......
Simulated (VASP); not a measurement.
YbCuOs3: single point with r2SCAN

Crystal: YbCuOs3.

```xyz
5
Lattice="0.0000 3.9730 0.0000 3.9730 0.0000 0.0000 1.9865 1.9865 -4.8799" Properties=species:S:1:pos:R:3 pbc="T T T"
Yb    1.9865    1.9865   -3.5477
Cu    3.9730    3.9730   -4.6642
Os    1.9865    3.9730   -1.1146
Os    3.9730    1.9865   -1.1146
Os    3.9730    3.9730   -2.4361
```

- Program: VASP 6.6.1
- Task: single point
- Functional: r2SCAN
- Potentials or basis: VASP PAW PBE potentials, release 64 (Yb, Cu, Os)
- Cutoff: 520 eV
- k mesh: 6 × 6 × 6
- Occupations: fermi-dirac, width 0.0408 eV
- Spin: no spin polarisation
......

(Work order):
Please restate each record exactly as it reads.

(Task response):
Simulated (VASP); not a measurement.
YbCuOs3: single point with r2SCAN

Crystal: YbCuOs3.

```xyz
5
Lattice="0.0000 3.9730 0.0000 3.9730 0.0000 0.0000 1.9865 1.9865 -4.8799" Properties=species:S:1:pos:R:3 pbc="T T T"
Yb    1.9865    1.9865   -3.5477
Cu    3.9730    3.9730   -4.6642
Os    1.9865    3.9730   -1.1146
Os    3.9730    1.9865   -1.1146
Os    3.9730    3.9730   -2.4361
```

- Program: VASP 6.6.1
- Task: single point
- Functional: r2SCAN
- Potentials or basis: VASP PAW PBE potentials, release 64 (Yb, Cu, Os)
- Cutoff: 520 eV
- k mesh: 6 × 6 × 6
- Occupations: fermi-dirac, width 0.0408 eV
- Spin: no spin polarisation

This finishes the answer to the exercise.